(Data to examine)

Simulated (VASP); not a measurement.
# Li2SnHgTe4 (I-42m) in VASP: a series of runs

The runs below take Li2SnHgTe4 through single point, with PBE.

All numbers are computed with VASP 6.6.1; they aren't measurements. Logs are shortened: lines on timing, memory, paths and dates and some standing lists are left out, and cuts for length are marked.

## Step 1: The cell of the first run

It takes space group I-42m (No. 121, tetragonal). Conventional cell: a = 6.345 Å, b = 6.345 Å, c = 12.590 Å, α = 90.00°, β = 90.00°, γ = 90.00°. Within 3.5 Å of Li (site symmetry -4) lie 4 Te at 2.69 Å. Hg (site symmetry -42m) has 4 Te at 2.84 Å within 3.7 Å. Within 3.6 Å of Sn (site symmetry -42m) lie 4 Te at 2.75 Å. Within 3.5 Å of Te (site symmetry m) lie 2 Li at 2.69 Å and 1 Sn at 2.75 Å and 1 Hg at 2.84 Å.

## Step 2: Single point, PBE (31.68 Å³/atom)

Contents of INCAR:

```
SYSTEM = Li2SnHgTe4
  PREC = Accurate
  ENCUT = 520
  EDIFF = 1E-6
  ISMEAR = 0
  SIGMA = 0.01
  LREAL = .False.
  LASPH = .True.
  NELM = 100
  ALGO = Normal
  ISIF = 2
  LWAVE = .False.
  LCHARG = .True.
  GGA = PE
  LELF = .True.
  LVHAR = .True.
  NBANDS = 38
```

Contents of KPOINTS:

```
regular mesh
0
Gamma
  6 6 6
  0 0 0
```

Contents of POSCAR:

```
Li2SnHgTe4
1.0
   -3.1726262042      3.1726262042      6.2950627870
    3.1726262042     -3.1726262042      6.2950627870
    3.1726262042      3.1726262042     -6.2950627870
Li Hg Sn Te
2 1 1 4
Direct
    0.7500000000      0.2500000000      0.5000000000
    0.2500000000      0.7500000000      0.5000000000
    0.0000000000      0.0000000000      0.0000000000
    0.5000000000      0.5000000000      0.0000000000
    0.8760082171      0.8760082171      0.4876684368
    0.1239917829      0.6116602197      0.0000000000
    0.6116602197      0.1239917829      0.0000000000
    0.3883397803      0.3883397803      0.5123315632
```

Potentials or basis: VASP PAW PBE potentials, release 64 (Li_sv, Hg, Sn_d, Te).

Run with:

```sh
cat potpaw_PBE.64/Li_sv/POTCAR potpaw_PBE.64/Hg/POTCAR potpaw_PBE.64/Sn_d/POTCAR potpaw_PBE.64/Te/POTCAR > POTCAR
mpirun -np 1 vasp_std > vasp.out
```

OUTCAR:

(End Data to examine)

**Assignment**
Produce a word-for-word copy of everything above from the line holding "# Li2SnHgTe4 (I-42m)" down to the line holding "The runs below", with both of those lines kept.

**Written response**
# Li2SnHgTe4 (I-42m) in VASP: a series of runs

The runs below take Li2SnHgTe4 through single point, with PBE.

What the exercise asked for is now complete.